:: EXTRACTED MATERIAL

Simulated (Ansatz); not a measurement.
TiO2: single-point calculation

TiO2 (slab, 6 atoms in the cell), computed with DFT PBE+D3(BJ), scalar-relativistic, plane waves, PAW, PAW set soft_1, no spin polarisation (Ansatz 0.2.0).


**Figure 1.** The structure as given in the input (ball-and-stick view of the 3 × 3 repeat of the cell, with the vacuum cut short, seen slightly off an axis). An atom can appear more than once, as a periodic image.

::::

_WORK INSTRUCTION:_
Reproduce the data above in full. Leave nothing out.

_EXERCISE SOLUTION:_
Simulated (Ansatz); not a measurement.
TiO2: single-point calculation

TiO2 (slab, 6 atoms in the cell), computed with DFT PBE+D3(BJ), scalar-relativistic, plane waves, PAW, PAW set soft_1, no spin polarisation (Ansatz 0.2.0).


**Figure 1.** The structure as given in the input (ball-and-stick view of the 3 × 3 repeat of the cell, with the vacuum cut short, seen slightly off an axis). An atom can appear more than once, as a periodic image.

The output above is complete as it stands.